Assignment - Write out each record a second time, exactly.

Extracted records -
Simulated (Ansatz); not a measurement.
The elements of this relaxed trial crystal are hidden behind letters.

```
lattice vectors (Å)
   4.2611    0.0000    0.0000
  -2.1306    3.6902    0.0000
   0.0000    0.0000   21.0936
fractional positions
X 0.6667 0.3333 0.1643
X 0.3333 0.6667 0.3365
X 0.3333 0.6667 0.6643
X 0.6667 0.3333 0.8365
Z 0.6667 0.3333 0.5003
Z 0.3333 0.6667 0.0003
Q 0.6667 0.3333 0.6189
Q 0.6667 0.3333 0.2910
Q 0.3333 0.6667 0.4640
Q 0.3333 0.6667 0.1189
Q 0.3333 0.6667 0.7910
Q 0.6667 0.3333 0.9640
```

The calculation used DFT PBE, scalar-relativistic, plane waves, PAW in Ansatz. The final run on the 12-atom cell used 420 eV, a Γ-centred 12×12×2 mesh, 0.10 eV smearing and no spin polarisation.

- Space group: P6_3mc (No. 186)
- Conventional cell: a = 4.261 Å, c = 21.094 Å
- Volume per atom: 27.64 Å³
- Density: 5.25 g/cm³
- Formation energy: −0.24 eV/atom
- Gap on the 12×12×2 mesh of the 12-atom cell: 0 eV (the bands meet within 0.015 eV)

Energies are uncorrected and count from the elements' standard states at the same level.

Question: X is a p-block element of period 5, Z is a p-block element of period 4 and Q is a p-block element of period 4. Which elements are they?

Exercise output -
Simulated (Ansatz); not a measurement.
The elements of this relaxed trial crystal are hidden behind letters.

```
lattice vectors (Å)
   4.2611    0.0000    0.0000
  -2.1306    3.6902    0.0000
   0.0000    0.0000   21.0936
fractional positions
X 0.6667 0.3333 0.1643
X 0.3333 0.6667 0.3365
X 0.3333 0.6667 0.6643
X 0.6667 0.3333 0.8365
Z 0.6667 0.3333 0.5003
Z 0.3333 0.6667 0.0003
Q 0.6667 0.3333 0.6189
Q 0.6667 0.3333 0.2910
Q 0.3333 0.6667 0.4640
Q 0.3333 0.6667 0.1189
Q 0.3333 0.6667 0.7910
Q 0.6667 0.3333 0.9640
```

The calculation used DFT PBE, scalar-relativistic, plane waves, PAW in Ansatz. The final run on the 12-atom cell used 420 eV, a Γ-centred 12×12×2 mesh, 0.10 eV smearing and no spin polarisation.

- Space group: P6_3mc (No. 186)
- Conventional cell: a = 4.261 Å, c = 21.094 Å
- Volume per atom: 27.64 Å³
- Density: 5.25 g/cm³
- Formation energy: −0.24 eV/atom
- Gap on the 12×12×2 mesh of the 12-atom cell: 0 eV (the bands meet within 0.015 eV)

Energies are uncorrected and count from the elements' standard states at the same level.

Question: X is a p-block element of period 5, Z is a p-block element of period 4 and Q is a p-block element of period 4. Which elements are they?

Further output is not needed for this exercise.